━━ Data for review
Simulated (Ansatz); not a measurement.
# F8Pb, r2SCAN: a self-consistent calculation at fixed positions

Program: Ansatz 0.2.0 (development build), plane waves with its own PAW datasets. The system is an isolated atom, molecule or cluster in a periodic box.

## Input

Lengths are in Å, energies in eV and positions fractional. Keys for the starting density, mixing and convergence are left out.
━━━━

*Assignment*. Given the listing above, print all of it word for word.

*Written solution*.
Simulated (Ansatz); not a measurement.
# F8Pb, r2SCAN: a self-consistent calculation at fixed positions

Program: Ansatz 0.2.0 (development build), plane waves with its own PAW datasets. The system is an isolated atom, molecule or cluster in a periodic box.

## Input

Lengths are in Å, energies in eV and positions fractional. Keys for the starting density, mixing and convergence are left out.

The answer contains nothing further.